++++++++++
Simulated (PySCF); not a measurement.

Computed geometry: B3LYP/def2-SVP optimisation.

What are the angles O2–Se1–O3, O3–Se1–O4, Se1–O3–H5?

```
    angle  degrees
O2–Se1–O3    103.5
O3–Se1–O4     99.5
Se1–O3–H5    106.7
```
++++++++++

- _Brief_:
Return every entry above with nothing altered.

- _Problem solution_:
Simulated (PySCF); not a measurement.

Computed geometry: B3LYP/def2-SVP optimisation.

What are the angles O2–Se1–O3, O3–Se1–O4, Se1–O3–H5?

```
    angle  degrees
O2–Se1–O3    103.5
O3–Se1–O4     99.5
Se1–O3–H5    106.7
```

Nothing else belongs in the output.